» Exercise: Each entry in the material below should be copied without any alteration.

» Supplied entries:
-------

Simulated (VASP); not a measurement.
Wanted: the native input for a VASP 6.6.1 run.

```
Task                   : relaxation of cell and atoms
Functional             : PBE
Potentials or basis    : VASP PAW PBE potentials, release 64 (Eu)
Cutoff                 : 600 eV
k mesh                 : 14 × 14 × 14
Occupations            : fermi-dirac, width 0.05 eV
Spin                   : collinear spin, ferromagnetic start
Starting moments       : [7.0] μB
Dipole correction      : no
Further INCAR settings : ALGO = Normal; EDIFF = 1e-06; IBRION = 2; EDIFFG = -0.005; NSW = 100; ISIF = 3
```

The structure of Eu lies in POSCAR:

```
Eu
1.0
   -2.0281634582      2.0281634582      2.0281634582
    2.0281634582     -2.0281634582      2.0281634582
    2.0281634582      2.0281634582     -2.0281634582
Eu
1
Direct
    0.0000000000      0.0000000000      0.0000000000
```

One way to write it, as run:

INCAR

-------

» Task output:
Simulated (VASP); not a measurement.
Wanted: the native input for a VASP 6.6.1 run.

```
Task                   : relaxation of cell and atoms
Functional             : PBE
Potentials or basis    : VASP PAW PBE potentials, release 64 (Eu)
Cutoff                 : 600 eV
k mesh                 : 14 × 14 × 14
Occupations            : fermi-dirac, width 0.05 eV
Spin                   : collinear spin, ferromagnetic start
Starting moments       : [7.0] μB
Dipole correction      : no
Further INCAR settings : ALGO = Normal; EDIFF = 1e-06; IBRION = 2; EDIFFG = -0.005; NSW = 100; ISIF = 3
```

The structure of Eu lies in POSCAR:

```
Eu
1.0
   -2.0281634582      2.0281634582      2.0281634582
    2.0281634582     -2.0281634582      2.0281634582
    2.0281634582      2.0281634582     -2.0281634582
Eu
1
Direct
    0.0000000000      0.0000000000      0.0000000000
```

One way to write it, as run:

INCAR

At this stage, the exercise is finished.